BEGIN Dataset records

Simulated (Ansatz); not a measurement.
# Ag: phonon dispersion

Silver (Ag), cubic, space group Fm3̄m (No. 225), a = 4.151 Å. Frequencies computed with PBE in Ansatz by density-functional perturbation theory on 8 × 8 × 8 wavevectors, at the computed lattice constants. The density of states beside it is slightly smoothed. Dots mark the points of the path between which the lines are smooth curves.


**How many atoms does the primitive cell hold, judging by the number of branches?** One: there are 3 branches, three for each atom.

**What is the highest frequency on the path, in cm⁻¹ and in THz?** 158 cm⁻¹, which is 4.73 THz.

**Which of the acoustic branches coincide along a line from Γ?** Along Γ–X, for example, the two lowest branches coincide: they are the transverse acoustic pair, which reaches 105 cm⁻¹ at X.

END Dataset records

- _Assigned task_
Transcribe, exactly and without additions, the lines of the records above, beginning with the line that contains "for each atom." and ending with the line that contains "is 4.73 THz.", both included.

- _Task response_
**How many atoms does the primitive cell hold, judging by the number of branches?** One: there are 3 branches, three for each atom.

**What is the highest frequency on the path, in cm⁻¹ and in THz?** 158 cm⁻¹, which is 4.73 THz.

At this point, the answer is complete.